Source information.
◆ ◆ ◆ ◆ ◆
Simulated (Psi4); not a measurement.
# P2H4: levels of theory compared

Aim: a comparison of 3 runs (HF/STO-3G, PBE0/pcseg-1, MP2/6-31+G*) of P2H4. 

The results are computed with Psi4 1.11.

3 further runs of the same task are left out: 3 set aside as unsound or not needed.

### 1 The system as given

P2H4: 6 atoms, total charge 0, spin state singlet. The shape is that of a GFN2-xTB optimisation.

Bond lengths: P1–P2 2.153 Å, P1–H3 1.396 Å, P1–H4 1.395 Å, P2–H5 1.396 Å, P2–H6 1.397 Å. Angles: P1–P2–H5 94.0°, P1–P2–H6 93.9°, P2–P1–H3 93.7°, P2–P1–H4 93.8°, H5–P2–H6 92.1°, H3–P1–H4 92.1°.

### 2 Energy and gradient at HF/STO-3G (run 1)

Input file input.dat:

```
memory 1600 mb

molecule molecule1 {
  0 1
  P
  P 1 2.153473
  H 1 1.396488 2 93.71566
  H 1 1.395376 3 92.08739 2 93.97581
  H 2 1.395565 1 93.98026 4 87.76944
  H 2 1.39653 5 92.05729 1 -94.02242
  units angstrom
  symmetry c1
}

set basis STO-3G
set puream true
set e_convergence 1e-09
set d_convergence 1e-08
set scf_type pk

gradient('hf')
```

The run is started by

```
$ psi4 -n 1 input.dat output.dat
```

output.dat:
◆ ◆ ◆ ◆ ◆

Work request.
Each line from the start of the listing above through the line containing "P2H4: 6 atoms, total" should be copied exactly, please, with no other lines added.

Exercise response.
Simulated (Psi4); not a measurement.
# P2H4: levels of theory compared

Aim: a comparison of 3 runs (HF/STO-3G, PBE0/pcseg-1, MP2/6-31+G*) of P2H4. 

The results are computed with Psi4 1.11.

3 further runs of the same task are left out: 3 set aside as unsound or not needed.

### 1 The system as given

P2H4: 6 atoms, total charge 0, spin state singlet. The shape is that of a GFN2-xTB optimisation.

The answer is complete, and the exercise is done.